────────────────

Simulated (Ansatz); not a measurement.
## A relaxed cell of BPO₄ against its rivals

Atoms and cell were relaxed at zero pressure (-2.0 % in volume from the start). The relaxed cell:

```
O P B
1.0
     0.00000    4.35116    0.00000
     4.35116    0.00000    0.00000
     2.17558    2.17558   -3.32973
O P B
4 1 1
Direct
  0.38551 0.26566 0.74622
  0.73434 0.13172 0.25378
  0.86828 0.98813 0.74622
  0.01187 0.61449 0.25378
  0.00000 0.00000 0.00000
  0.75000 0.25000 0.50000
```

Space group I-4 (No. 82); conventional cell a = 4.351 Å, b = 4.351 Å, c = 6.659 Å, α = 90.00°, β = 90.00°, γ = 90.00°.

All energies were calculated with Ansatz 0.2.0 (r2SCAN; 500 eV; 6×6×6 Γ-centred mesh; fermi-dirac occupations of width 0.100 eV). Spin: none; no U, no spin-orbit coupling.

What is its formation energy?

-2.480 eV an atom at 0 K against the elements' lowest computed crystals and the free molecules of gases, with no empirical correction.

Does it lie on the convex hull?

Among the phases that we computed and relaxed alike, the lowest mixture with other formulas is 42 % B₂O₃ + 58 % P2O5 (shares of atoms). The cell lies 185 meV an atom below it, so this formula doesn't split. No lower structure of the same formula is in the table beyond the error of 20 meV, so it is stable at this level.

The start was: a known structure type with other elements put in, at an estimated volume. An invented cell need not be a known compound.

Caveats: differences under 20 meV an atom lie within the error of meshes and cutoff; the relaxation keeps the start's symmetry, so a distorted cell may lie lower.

────────────────

ASSIGNMENT
From the data above, give every line again exactly as it appears.

WRITTEN REPLY
Simulated (Ansatz); not a measurement.
## A relaxed cell of BPO₄ against its rivals

Atoms and cell were relaxed at zero pressure (-2.0 % in volume from the start). The relaxed cell:

```
O P B
1.0
     0.00000    4.35116    0.00000
     4.35116    0.00000    0.00000
     2.17558    2.17558   -3.32973
O P B
4 1 1
Direct
  0.38551 0.26566 0.74622
  0.73434 0.13172 0.25378
  0.86828 0.98813 0.74622
  0.01187 0.61449 0.25378
  0.00000 0.00000 0.00000
  0.75000 0.25000 0.50000
```

Space group I-4 (No. 82); conventional cell a = 4.351 Å, b = 4.351 Å, c = 6.659 Å, α = 90.00°, β = 90.00°, γ = 90.00°.

All energies were calculated with Ansatz 0.2.0 (r2SCAN; 500 eV; 6×6×6 Γ-centred mesh; fermi-dirac occupations of width 0.100 eV). Spin: none; no U, no spin-orbit coupling.

What is its formation energy?

-2.480 eV an atom at 0 K against the elements' lowest computed crystals and the free molecules of gases, with no empirical correction.

Does it lie on the convex hull?

Among the phases that we computed and relaxed alike, the lowest mixture with other formulas is 42 % B₂O₃ + 58 % P2O5 (shares of atoms). The cell lies 185 meV an atom below it, so this formula doesn't split. No lower structure of the same formula is in the table beyond the error of 20 meV, so it is stable at this level.

The start was: a known structure type with other elements put in, at an estimated volume. An invented cell need not be a known compound.

Caveats: differences under 20 meV an atom lie within the error of meshes and cutoff; the relaxation keeps the start's symmetry, so a distorted cell may lie lower.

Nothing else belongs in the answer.